= Dataset entries =
────────────────────────────────────────

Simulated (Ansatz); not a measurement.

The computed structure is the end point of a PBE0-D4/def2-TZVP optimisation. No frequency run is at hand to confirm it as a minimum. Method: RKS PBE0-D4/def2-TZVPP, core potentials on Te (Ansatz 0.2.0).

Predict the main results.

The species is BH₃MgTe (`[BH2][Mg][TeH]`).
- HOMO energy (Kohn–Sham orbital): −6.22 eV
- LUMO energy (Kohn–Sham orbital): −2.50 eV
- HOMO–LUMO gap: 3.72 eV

────────────────────────────────────────

= Work instruction =
Set down, unchanged, only those lines above that fall between the line with "The species is" and the line with "- LUMO energy (Kohn–Sham orbital): −2.50 eV", the two end lines included.

= Exercise solution =
The species is BH₃MgTe (`[BH2][Mg][TeH]`).
- HOMO energy (Kohn–Sham orbital): −6.22 eV
- LUMO energy (Kohn–Sham orbital): −2.50 eV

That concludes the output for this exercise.